> _ASSIGNMENT_
Could you retype, exactly as written, every line from the top of the records through the line that contains "Potentials or basis: VASP"?

ENTRIES PROVIDED below:
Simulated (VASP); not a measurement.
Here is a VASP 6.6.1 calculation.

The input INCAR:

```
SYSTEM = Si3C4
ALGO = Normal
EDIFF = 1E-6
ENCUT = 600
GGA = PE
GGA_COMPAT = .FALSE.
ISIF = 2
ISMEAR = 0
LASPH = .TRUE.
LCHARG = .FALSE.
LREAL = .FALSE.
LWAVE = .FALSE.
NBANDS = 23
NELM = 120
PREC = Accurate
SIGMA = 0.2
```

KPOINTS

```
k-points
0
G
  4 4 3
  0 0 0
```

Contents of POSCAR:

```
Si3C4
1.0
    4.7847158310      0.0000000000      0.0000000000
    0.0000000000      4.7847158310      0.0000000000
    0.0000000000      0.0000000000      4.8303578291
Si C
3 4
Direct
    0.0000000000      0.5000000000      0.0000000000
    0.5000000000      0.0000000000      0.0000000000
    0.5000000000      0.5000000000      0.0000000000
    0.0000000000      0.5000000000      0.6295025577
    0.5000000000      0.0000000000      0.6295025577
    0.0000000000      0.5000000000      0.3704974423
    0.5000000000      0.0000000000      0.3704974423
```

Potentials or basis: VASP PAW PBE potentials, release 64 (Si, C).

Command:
End of ENTRIES PROVIDED.

> _WRITTEN RESPONSE_
Simulated (VASP); not a measurement.
Here is a VASP 6.6.1 calculation.

The input INCAR:

```
SYSTEM = Si3C4
ALGO = Normal
EDIFF = 1E-6
ENCUT = 600
GGA = PE
GGA_COMPAT = .FALSE.
ISIF = 2
ISMEAR = 0
LASPH = .TRUE.
LCHARG = .FALSE.
LREAL = .FALSE.
LWAVE = .FALSE.
NBANDS = 23
NELM = 120
PREC = Accurate
SIGMA = 0.2
```

KPOINTS

```
k-points
0
G
  4 4 3
  0 0 0
```

Contents of POSCAR:

```
Si3C4
1.0
    4.7847158310      0.0000000000      0.0000000000
    0.0000000000      4.7847158310      0.0000000000
    0.0000000000      0.0000000000      4.8303578291
Si C
3 4
Direct
    0.0000000000      0.5000000000      0.0000000000
    0.5000000000      0.0000000000      0.0000000000
    0.5000000000      0.5000000000      0.0000000000
    0.0000000000      0.5000000000      0.6295025577
    0.5000000000      0.0000000000      0.6295025577
    0.0000000000      0.5000000000      0.3704974423
    0.5000000000      0.0000000000      0.3704974423
```

Potentials or basis: VASP PAW PBE potentials, release 64 (Si, C).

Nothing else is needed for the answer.